RECORD EXCERPTS:
□ □ □ □ □

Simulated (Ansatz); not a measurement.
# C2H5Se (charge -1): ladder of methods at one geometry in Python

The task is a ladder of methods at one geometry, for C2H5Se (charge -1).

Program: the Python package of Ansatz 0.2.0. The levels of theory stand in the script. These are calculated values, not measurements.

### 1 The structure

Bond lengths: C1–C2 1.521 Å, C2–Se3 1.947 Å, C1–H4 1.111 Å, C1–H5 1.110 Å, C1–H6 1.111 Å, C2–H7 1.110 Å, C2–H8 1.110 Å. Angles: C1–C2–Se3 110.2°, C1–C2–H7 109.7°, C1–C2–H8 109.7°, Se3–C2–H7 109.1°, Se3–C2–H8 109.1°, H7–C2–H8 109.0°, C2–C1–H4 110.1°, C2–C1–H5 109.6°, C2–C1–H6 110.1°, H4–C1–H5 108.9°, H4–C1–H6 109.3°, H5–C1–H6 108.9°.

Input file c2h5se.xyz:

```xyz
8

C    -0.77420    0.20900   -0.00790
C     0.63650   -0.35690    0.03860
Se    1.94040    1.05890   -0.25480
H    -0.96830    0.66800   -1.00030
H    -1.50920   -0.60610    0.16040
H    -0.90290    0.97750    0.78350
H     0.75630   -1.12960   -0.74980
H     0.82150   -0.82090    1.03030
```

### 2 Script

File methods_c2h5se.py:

□ □ □ □ □

WORK REQUEST:
Set the records down again in full, exactly as they read.

RESULT:
Simulated (Ansatz); not a measurement.
# C2H5Se (charge -1): ladder of methods at one geometry in Python

The task is a ladder of methods at one geometry, for C2H5Se (charge -1).

Program: the Python package of Ansatz 0.2.0. The levels of theory stand in the script. These are calculated values, not measurements.

### 1 The structure

Bond lengths: C1–C2 1.521 Å, C2–Se3 1.947 Å, C1–H4 1.111 Å, C1–H5 1.110 Å, C1–H6 1.111 Å, C2–H7 1.110 Å, C2–H8 1.110 Å. Angles: C1–C2–Se3 110.2°, C1–C2–H7 109.7°, C1–C2–H8 109.7°, Se3–C2–H7 109.1°, Se3–C2–H8 109.1°, H7–C2–H8 109.0°, C2–C1–H4 110.1°, C2–C1–H5 109.6°, C2–C1–H6 110.1°, H4–C1–H5 108.9°, H4–C1–H6 109.3°, H5–C1–H6 108.9°.

Input file c2h5se.xyz:

```xyz
8

C    -0.77420    0.20900   -0.00790
C     0.63650   -0.35690    0.03860
Se    1.94040    1.05890   -0.25480
H    -0.96830    0.66800   -1.00030
H    -1.50920   -0.60610    0.16040
H    -0.90290    0.97750    0.78350
H     0.75630   -1.12960   -0.74980
H     0.82150   -0.82090    1.03030
```

### 2 Script

File methods_c2h5se.py:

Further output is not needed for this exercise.